■ ■ ■
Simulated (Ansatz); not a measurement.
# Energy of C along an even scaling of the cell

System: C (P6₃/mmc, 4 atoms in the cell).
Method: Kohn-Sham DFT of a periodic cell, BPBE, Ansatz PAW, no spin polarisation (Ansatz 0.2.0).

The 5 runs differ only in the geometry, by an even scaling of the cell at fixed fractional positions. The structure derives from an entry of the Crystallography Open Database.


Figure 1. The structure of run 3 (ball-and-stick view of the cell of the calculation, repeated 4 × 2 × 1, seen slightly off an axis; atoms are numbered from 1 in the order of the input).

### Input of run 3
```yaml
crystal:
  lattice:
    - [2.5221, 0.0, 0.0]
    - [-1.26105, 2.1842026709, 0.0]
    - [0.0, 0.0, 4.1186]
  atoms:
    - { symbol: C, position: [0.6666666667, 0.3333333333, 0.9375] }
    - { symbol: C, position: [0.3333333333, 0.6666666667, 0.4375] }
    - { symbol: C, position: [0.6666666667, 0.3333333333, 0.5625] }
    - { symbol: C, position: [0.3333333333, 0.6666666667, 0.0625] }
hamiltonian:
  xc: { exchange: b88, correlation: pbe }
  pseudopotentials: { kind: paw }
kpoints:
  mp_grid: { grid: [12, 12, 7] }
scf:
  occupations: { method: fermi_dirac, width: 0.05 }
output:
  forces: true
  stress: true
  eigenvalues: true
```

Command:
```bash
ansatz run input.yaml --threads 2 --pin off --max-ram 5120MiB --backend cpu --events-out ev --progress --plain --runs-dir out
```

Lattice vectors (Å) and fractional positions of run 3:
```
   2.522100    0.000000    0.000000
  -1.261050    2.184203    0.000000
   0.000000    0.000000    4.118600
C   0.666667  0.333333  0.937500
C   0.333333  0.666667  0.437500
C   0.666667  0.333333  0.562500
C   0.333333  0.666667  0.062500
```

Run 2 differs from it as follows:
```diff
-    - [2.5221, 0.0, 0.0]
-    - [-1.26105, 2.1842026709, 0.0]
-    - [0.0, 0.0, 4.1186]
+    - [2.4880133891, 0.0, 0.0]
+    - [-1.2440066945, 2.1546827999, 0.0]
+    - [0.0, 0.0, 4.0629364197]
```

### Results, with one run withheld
■ ■ ■

Required action: Retype every line up to and including the one that contains "The 5 runs differ", beginning at the first line of the records, with no edits.

Written reply:
Simulated (Ansatz); not a measurement.
# Energy of C along an even scaling of the cell

System: C (P6₃/mmc, 4 atoms in the cell).
Method: Kohn-Sham DFT of a periodic cell, BPBE, Ansatz PAW, no spin polarisation (Ansatz 0.2.0).

The 5 runs differ only in the geometry, by an even scaling of the cell at fixed fractional positions. The structure derives from an entry of the Crystallography Open Database.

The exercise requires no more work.